— Data for analysis —
-- Opening Marker --

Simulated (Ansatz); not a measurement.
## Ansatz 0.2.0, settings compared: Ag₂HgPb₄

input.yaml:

-- Closing Marker --

The full listing is to be copied verbatim.

— Answer area —
Simulated (Ansatz); not a measurement.
## Ansatz 0.2.0, settings compared: Ag₂HgPb₄

input.yaml:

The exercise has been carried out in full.